Action item
Please retype the material beneath this task exactly, starting with its first line and finishing with the line containing "2 | 22.85 |".

*** Opening Dataset ***
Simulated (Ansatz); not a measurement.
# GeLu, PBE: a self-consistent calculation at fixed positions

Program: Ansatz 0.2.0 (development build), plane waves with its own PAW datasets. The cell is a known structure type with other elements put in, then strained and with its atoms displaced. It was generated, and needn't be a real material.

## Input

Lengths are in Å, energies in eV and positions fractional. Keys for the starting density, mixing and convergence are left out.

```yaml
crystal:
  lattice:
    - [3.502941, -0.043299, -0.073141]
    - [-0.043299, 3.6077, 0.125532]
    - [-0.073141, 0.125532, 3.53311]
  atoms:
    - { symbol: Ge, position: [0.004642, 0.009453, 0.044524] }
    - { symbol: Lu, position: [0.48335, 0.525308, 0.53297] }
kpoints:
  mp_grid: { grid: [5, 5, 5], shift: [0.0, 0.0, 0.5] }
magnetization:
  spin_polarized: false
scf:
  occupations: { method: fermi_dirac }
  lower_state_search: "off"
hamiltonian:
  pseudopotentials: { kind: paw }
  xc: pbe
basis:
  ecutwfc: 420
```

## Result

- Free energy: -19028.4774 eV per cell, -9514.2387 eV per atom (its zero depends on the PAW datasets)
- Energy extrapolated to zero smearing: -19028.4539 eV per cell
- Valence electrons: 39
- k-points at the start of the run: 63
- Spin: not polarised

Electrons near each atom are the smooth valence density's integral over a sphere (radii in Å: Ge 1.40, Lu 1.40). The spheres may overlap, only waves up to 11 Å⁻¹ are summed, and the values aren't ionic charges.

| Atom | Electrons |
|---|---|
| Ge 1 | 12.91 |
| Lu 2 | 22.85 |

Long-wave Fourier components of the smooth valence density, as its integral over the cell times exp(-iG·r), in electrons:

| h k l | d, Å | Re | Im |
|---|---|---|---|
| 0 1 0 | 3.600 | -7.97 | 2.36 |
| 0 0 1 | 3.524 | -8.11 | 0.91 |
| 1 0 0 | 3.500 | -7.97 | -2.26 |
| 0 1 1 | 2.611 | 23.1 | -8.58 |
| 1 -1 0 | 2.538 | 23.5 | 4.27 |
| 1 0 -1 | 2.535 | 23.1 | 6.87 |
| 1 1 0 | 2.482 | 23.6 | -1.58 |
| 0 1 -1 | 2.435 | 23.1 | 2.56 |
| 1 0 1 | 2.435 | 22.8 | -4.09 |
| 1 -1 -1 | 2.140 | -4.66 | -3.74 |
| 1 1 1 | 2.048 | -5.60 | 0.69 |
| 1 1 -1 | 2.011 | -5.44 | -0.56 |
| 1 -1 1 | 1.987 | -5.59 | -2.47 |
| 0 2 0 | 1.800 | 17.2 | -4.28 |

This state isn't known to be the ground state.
*** Closing Dataset ***

Response area
Simulated (Ansatz); not a measurement.
# GeLu, PBE: a self-consistent calculation at fixed positions

Program: Ansatz 0.2.0 (development build), plane waves with its own PAW datasets. The cell is a known structure type with other elements put in, then strained and with its atoms displaced. It was generated, and needn't be a real material.

## Input

Lengths are in Å, energies in eV and positions fractional. Keys for the starting density, mixing and convergence are left out.

```yaml
crystal:
  lattice:
    - [3.502941, -0.043299, -0.073141]
    - [-0.043299, 3.6077, 0.125532]
    - [-0.073141, 0.125532, 3.53311]
  atoms:
    - { symbol: Ge, position: [0.004642, 0.009453, 0.044524] }
    - { symbol: Lu, position: [0.48335, 0.525308, 0.53297] }
kpoints:
  mp_grid: { grid: [5, 5, 5], shift: [0.0, 0.0, 0.5] }
magnetization:
  spin_polarized: false
scf:
  occupations: { method: fermi_dirac }
  lower_state_search: "off"
hamiltonian:
  pseudopotentials: { kind: paw }
  xc: pbe
basis:
  ecutwfc: 420
```

## Result

- Free energy: -19028.4774 eV per cell, -9514.2387 eV per atom (its zero depends on the PAW datasets)
- Energy extrapolated to zero smearing: -19028.4539 eV per cell
- Valence electrons: 39
- k-points at the start of the run: 63
- Spin: not polarised

Electrons near each atom are the smooth valence density's integral over a sphere (radii in Å: Ge 1.40, Lu 1.40). The spheres may overlap, only waves up to 11 Å⁻¹ are summed, and the values aren't ionic charges.

| Atom | Electrons |
|---|---|
| Ge 1 | 12.91 |
| Lu 2 | 22.85 |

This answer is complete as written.